====== PROVIDED INFORMATION ======
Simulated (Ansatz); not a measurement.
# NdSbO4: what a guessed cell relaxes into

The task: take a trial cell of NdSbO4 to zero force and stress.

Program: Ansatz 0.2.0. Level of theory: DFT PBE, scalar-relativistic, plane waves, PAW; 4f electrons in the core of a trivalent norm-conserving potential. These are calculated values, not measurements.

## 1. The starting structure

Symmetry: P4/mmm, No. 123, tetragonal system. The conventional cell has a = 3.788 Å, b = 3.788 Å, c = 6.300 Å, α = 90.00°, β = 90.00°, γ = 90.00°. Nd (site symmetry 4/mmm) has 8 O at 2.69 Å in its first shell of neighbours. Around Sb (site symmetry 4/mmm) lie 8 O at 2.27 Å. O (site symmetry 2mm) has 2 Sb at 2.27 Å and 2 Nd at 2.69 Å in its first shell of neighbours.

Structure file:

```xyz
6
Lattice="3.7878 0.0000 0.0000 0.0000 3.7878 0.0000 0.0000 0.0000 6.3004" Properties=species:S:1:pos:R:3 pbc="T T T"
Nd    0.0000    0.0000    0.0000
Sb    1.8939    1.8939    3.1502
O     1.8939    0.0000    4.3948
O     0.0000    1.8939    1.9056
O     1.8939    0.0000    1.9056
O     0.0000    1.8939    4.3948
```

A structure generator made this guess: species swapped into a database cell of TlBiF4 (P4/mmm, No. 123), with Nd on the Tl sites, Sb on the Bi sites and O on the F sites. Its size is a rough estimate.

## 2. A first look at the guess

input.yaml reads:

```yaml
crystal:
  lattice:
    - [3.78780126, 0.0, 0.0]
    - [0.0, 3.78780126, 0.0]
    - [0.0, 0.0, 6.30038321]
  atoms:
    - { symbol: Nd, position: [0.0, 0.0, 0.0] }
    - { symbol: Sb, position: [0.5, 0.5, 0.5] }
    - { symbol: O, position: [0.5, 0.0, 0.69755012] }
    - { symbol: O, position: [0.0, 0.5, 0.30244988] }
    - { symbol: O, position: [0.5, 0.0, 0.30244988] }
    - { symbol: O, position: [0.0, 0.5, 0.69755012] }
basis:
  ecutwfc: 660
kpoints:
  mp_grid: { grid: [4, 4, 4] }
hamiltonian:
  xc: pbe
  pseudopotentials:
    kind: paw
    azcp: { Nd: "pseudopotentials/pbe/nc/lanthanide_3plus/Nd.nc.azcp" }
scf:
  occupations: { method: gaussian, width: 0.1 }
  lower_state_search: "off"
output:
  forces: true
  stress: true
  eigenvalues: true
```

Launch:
======

> _ACTION ITEM_:
Could you transcribe the entries exactly, from the first line through the line containing "## 1. The starting structure", and give nothing more?

> _EXERCISE RESPONSE_:
Simulated (Ansatz); not a measurement.
# NdSbO4: what a guessed cell relaxes into

The task: take a trial cell of NdSbO4 to zero force and stress.

Program: Ansatz 0.2.0. Level of theory: DFT PBE, scalar-relativistic, plane waves, PAW; 4f electrons in the core of a trivalent norm-conserving potential. These are calculated values, not measurements.

## 1. The starting structure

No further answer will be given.